• [Brief] Please print every record that follows, keeping each one exactly as it is.

------------------------------------

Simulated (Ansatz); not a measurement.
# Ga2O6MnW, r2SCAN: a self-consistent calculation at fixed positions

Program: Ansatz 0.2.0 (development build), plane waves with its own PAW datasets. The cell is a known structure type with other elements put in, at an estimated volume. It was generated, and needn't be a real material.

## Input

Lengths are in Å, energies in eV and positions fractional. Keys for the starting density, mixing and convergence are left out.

------------------------------------

• [Response]
Simulated (Ansatz); not a measurement.
# Ga2O6MnW, r2SCAN: a self-consistent calculation at fixed positions

Program: Ansatz 0.2.0 (development build), plane waves with its own PAW datasets. The cell is a known structure type with other elements put in, at an estimated volume. It was generated, and needn't be a real material.

## Input

Lengths are in Å, energies in eV and positions fractional. Keys for the starting density, mixing and convergence are left out.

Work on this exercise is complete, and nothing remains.